============
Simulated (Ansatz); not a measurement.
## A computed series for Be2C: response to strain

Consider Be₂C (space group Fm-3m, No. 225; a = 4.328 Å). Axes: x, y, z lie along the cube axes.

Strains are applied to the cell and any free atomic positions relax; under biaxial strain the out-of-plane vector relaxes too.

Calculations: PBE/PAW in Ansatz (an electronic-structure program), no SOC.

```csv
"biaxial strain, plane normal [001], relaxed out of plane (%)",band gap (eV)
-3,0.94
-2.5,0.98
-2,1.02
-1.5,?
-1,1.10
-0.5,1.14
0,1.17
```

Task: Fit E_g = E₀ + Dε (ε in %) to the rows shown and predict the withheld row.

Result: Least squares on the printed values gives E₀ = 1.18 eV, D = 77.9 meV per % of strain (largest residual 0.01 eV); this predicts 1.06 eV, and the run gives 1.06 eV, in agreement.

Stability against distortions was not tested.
============

▶ **Assignment**
The stretch of entries above that starts with the line containing "Consider Be₂C (space" and goes on through the line containing "Result: Least squares" is to be transcribed exactly, and no other line is to be transcribed.

▶ **Reply**
Consider Be₂C (space group Fm-3m, No. 225; a = 4.328 Å). Axes: x, y, z lie along the cube axes.

Strains are applied to the cell and any free atomic positions relax; under biaxial strain the out-of-plane vector relaxes too.

Calculations: PBE/PAW in Ansatz (an electronic-structure program), no SOC.

```csv
"biaxial strain, plane normal [001], relaxed out of plane (%)",band gap (eV)
-3,0.94
-2.5,0.98
-2,1.02
-1.5,?
-1,1.10
-0.5,1.14
0,1.17
```

Task: Fit E_g = E₀ + Dε (ε in %) to the rows shown and predict the withheld row.

Result: Least squares on the printed values gives E₀ = 1.18 eV, D = 77.9 meV per % of strain (largest residual 0.01 eV); this predicts 1.06 eV, and the run gives 1.06 eV, in agreement.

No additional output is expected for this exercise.